Segment Start: RECORDS SHOWN
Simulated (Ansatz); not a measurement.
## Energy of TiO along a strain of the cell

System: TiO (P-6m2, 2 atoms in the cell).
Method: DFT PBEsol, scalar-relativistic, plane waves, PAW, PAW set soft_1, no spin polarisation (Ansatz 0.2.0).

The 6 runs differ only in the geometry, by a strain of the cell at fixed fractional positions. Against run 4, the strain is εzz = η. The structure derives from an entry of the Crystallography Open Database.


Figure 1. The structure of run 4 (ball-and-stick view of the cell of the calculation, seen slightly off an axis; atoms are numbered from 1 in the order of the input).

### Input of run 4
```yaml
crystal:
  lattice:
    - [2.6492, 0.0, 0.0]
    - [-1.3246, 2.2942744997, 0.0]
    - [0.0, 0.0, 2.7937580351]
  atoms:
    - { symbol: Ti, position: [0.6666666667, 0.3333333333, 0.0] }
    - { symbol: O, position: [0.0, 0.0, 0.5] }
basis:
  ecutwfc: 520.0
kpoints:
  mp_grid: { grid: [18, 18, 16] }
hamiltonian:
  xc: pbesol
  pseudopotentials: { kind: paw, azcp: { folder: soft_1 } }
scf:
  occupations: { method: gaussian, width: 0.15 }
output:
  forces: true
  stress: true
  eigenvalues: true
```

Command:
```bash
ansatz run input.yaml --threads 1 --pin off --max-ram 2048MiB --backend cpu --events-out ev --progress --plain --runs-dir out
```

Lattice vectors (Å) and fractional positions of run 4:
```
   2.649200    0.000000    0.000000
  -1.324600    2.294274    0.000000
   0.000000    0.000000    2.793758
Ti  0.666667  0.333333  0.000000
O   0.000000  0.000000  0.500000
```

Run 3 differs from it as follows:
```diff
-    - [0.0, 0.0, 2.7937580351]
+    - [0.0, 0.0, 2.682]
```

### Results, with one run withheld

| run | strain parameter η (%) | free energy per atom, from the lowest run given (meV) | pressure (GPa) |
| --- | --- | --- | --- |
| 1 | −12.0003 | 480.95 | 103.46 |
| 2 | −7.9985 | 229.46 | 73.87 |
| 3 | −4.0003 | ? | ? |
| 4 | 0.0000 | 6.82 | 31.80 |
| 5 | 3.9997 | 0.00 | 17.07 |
Segment End: RECORDS SHOWN

**EXERCISE:** Quote exactly the stretch of lines above that starts at the first one and ends at the line with "The 6 runs differ", and nothing beyond it.

**RESULT:**
Simulated (Ansatz); not a measurement.
## Energy of TiO along a strain of the cell

System: TiO (P-6m2, 2 atoms in the cell).
Method: DFT PBEsol, scalar-relativistic, plane waves, PAW, PAW set soft_1, no spin polarisation (Ansatz 0.2.0).

The 6 runs differ only in the geometry, by a strain of the cell at fixed fractional positions. Against run 4, the strain is εzz = η. The structure derives from an entry of the Crystallography Open Database.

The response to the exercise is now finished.